● WORK TASK
Copy out the data line by line exactly, from its start to the line bearing "This wurtzite form", inclusive.

++++ INFORMATION SHOWN

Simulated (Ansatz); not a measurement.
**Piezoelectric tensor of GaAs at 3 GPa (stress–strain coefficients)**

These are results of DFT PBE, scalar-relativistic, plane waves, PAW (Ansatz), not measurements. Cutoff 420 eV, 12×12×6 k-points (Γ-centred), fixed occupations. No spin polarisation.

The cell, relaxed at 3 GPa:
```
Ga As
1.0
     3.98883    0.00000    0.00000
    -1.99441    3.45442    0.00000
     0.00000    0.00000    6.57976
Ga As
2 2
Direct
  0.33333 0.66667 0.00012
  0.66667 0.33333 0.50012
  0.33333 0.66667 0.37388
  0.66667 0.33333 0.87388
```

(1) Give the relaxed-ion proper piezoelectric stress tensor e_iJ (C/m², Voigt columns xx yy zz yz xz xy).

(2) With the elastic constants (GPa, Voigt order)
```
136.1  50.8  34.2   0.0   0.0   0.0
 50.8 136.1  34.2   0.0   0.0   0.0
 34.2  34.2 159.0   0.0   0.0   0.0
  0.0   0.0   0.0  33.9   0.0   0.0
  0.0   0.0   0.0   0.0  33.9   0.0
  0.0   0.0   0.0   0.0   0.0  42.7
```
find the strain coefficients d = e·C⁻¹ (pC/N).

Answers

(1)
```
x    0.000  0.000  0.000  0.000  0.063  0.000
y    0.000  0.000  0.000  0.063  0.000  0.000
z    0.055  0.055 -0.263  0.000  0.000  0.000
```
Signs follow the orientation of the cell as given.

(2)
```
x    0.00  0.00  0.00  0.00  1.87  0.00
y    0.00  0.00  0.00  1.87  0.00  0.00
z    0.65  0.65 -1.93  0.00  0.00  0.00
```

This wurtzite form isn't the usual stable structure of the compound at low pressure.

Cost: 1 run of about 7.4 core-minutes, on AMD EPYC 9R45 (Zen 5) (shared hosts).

++++++++

● EXERCISE RESPONSE
Simulated (Ansatz); not a measurement.
**Piezoelectric tensor of GaAs at 3 GPa (stress–strain coefficients)**

These are results of DFT PBE, scalar-relativistic, plane waves, PAW (Ansatz), not measurements. Cutoff 420 eV, 12×12×6 k-points (Γ-centred), fixed occupations. No spin polarisation.

The cell, relaxed at 3 GPa:
```
Ga As
1.0
     3.98883    0.00000    0.00000
    -1.99441    3.45442    0.00000
     0.00000    0.00000    6.57976
Ga As
2 2
Direct
  0.33333 0.66667 0.00012
  0.66667 0.33333 0.50012
  0.33333 0.66667 0.37388
  0.66667 0.33333 0.87388
```

(1) Give the relaxed-ion proper piezoelectric stress tensor e_iJ (C/m², Voigt columns xx yy zz yz xz xy).

(2) With the elastic constants (GPa, Voigt order)
```
136.1  50.8  34.2   0.0   0.0   0.0
 50.8 136.1  34.2   0.0   0.0   0.0
 34.2  34.2 159.0   0.0   0.0   0.0
  0.0   0.0   0.0  33.9   0.0   0.0
  0.0   0.0   0.0   0.0  33.9   0.0
  0.0   0.0   0.0   0.0   0.0  42.7
```
find the strain coefficients d = e·C⁻¹ (pC/N).

Answers

(1)
```
x    0.000  0.000  0.000  0.000  0.063  0.000
y    0.000  0.000  0.000  0.063  0.000  0.000
z    0.055  0.055 -0.263  0.000  0.000  0.000
```
Signs follow the orientation of the cell as given.

(2)
```
x    0.00  0.00  0.00  0.00  1.87  0.00
y    0.00  0.00  0.00  1.87  0.00  0.00
z    0.65  0.65 -1.93  0.00  0.00  0.00
```

This wurtzite form isn't the usual stable structure of the compound at low pressure.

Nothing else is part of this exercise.